[Records supplied — start]
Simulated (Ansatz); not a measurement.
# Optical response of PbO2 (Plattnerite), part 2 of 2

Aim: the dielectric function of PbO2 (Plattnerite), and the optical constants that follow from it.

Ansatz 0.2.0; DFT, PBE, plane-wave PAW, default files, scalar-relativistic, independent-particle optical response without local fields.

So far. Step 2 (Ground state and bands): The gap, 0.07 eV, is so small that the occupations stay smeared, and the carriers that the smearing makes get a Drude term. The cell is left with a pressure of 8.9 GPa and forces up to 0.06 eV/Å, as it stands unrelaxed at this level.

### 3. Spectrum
[Records supplied — finish]

:: Work task ::
Nothing may be left out or altered: reproduce the complete listing.

:: Exercise output ::
Simulated (Ansatz); not a measurement.
# Optical response of PbO2 (Plattnerite), part 2 of 2

Aim: the dielectric function of PbO2 (Plattnerite), and the optical constants that follow from it.

Ansatz 0.2.0; DFT, PBE, plane-wave PAW, default files, scalar-relativistic, independent-particle optical response without local fields.

So far. Step 2 (Ground state and bands): The gap, 0.07 eV, is so small that the occupations stay smeared, and the carriers that the smearing makes get a Drude term. The cell is left with a pressure of 8.9 GPa and forces up to 0.06 eV/Å, as it stands unrelaxed at this level.

### 3. Spectrum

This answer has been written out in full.